[Supplied information]

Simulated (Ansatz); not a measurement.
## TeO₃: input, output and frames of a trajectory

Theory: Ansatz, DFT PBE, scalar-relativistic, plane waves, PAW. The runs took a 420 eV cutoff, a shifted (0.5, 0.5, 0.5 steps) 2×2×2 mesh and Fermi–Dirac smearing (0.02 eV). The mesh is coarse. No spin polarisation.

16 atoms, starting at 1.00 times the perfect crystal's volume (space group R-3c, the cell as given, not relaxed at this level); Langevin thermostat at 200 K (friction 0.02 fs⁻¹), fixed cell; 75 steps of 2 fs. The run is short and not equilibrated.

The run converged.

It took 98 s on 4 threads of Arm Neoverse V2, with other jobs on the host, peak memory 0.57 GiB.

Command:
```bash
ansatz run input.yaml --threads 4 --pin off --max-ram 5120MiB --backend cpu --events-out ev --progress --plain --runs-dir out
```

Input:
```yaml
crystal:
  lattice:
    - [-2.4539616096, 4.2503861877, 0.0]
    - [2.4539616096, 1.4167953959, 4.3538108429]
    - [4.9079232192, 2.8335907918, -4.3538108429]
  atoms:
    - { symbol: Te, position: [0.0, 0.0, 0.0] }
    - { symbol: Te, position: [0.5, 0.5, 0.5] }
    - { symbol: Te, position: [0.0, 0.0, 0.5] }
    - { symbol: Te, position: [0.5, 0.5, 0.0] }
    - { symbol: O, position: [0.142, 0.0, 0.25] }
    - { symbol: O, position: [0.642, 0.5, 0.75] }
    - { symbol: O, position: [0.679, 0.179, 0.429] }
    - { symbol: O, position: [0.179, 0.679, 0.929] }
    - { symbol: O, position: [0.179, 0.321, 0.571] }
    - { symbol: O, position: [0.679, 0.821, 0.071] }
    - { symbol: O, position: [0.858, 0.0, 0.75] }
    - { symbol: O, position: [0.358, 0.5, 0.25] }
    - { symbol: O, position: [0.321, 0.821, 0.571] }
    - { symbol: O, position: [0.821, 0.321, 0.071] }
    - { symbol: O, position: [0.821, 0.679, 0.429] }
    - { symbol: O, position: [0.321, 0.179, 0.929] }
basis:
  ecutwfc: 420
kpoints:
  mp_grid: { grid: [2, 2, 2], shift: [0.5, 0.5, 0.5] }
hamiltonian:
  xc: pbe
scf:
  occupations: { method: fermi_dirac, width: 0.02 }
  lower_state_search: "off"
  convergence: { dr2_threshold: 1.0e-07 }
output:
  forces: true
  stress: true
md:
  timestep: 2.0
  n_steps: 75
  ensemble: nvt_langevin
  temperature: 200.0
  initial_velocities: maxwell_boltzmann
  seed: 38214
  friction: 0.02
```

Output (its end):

[/Supplied information]

> _Task item_
Copy out the lines above word for word, stopping after the line containing "Theory: Ansatz, DFT".

> _Task answer_
Simulated (Ansatz); not a measurement.
## TeO₃: input, output and frames of a trajectory

Theory: Ansatz, DFT PBE, scalar-relativistic, plane waves, PAW. The runs took a 420 eV cutoff, a shifted (0.5, 0.5, 0.5 steps) 2×2×2 mesh and Fermi–Dirac smearing (0.02 eV). The mesh is coarse. No spin polarisation.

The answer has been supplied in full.